[Assignment] From the first line of the data through the line containing "The starting cell", return each line exactly.

(Given records Opens)

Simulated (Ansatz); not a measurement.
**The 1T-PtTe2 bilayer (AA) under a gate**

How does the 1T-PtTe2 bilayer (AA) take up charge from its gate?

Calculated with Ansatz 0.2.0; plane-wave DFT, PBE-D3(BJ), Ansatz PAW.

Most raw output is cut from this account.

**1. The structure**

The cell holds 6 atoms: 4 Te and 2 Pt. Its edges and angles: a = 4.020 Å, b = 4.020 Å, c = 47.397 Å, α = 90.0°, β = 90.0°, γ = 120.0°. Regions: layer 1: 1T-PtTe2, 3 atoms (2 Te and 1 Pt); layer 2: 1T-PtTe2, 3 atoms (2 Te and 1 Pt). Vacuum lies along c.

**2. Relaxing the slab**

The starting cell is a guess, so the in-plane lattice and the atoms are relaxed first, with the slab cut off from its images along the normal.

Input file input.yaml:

(Given records Closes)

[Worked solution]
Simulated (Ansatz); not a measurement.
**The 1T-PtTe2 bilayer (AA) under a gate**

How does the 1T-PtTe2 bilayer (AA) take up charge from its gate?

Calculated with Ansatz 0.2.0; plane-wave DFT, PBE-D3(BJ), Ansatz PAW.

Most raw output is cut from this account.

**1. The structure**

The cell holds 6 atoms: 4 Te and 2 Pt. Its edges and angles: a = 4.020 Å, b = 4.020 Å, c = 47.397 Å, α = 90.0°, β = 90.0°, γ = 120.0°. Regions: layer 1: 1T-PtTe2, 3 atoms (2 Te and 1 Pt); layer 2: 1T-PtTe2, 3 atoms (2 Te and 1 Pt). Vacuum lies along c.

**2. Relaxing the slab**

The starting cell is a guess, so the in-plane lattice and the atoms are relaxed first, with the slab cut off from its images along the normal.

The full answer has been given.